#### [Assigned task]
Each line below needs to be restated word for word.

──────────────────────────────

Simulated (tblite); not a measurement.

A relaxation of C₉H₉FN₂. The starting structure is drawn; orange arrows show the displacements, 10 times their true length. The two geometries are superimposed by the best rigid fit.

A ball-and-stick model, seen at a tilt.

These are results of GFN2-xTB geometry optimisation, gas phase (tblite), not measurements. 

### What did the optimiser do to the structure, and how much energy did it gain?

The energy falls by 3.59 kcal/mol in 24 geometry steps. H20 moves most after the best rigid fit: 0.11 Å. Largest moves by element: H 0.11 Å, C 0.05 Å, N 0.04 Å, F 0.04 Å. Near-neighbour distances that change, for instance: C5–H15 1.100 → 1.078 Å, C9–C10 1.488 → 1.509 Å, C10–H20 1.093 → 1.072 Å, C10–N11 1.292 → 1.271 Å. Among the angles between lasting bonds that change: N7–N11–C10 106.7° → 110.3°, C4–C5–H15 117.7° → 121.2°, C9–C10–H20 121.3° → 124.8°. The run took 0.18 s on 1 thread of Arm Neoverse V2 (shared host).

──────────────────────────────

#### [Written answer]
Simulated (tblite); not a measurement.

A relaxation of C₉H₉FN₂. The starting structure is drawn; orange arrows show the displacements, 10 times their true length. The two geometries are superimposed by the best rigid fit.

A ball-and-stick model, seen at a tilt.

These are results of GFN2-xTB geometry optimisation, gas phase (tblite), not measurements. 

### What did the optimiser do to the structure, and how much energy did it gain?

The energy falls by 3.59 kcal/mol in 24 geometry steps. H20 moves most after the best rigid fit: 0.11 Å. Largest moves by element: H 0.11 Å, C 0.05 Å, N 0.04 Å, F 0.04 Å. Near-neighbour distances that change, for instance: C5–H15 1.100 → 1.078 Å, C9–C10 1.488 → 1.509 Å, C10–H20 1.093 → 1.072 Å, C10–N11 1.292 → 1.271 Å. Among the angles between lasting bonds that change: N7–N11–C10 106.7° → 110.3°, C4–C5–H15 117.7° → 121.2°, C9–C10–H20 121.3° → 124.8°. The run took 0.18 s on 1 thread of Arm Neoverse V2 (shared host).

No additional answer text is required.